**Work order**
Your task is to transcribe, without alteration, the lines from the top of the material below through the line bearing "Question: Describe what", inclusive.

**Given records**
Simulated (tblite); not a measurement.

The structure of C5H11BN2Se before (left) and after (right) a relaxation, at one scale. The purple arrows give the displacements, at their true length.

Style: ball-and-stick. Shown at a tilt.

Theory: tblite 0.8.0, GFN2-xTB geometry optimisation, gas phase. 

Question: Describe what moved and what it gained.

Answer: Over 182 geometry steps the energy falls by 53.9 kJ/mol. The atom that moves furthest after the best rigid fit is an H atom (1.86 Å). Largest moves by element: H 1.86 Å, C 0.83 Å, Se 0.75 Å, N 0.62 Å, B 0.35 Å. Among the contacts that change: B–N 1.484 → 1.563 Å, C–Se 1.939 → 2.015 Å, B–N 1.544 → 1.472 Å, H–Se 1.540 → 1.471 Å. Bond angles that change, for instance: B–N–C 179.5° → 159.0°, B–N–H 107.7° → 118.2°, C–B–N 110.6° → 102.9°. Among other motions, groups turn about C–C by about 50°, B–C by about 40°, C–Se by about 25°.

**Response**
Simulated (tblite); not a measurement.

The structure of C5H11BN2Se before (left) and after (right) a relaxation, at one scale. The purple arrows give the displacements, at their true length.

Style: ball-and-stick. Shown at a tilt.

Theory: tblite 0.8.0, GFN2-xTB geometry optimisation, gas phase. 

Question: Describe what moved and what it gained.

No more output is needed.